== Segment start ==

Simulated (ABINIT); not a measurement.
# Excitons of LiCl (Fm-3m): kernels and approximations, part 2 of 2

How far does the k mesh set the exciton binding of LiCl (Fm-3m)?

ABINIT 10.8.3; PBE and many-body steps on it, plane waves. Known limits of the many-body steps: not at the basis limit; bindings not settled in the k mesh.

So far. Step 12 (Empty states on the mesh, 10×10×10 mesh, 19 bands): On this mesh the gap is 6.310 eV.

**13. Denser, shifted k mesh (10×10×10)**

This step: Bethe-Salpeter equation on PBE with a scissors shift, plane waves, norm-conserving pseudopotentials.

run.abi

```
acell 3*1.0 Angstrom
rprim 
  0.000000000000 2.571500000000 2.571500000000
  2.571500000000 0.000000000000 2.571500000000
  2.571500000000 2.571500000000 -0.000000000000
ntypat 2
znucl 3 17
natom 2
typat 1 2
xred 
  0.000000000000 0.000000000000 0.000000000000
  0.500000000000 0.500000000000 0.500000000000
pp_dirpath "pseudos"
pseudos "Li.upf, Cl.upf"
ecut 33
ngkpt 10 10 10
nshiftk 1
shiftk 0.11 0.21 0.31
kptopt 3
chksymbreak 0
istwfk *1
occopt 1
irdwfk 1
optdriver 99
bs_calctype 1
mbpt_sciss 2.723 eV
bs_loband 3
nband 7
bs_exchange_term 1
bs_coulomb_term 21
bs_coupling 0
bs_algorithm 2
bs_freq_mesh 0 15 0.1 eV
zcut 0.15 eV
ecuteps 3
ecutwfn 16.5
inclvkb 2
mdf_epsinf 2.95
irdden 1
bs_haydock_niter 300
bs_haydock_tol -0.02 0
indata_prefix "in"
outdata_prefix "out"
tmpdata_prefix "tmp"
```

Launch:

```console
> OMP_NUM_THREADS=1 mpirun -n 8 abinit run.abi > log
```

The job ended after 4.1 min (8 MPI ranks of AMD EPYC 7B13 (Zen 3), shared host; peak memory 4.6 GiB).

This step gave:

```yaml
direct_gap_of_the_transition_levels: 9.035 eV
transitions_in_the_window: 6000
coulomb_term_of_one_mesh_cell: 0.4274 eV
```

== Segment end ==

__Brief__
A word-for-word copy of the entries, from the first line through the line containing "k mesh (10×10×10)**", is the whole answer.

__Response area__
Simulated (ABINIT); not a measurement.
# Excitons of LiCl (Fm-3m): kernels and approximations, part 2 of 2

How far does the k mesh set the exciton binding of LiCl (Fm-3m)?

ABINIT 10.8.3; PBE and many-body steps on it, plane waves. Known limits of the many-body steps: not at the basis limit; bindings not settled in the k mesh.

So far. Step 12 (Empty states on the mesh, 10×10×10 mesh, 19 bands): On this mesh the gap is 6.310 eV.

**13. Denser, shifted k mesh (10×10×10)**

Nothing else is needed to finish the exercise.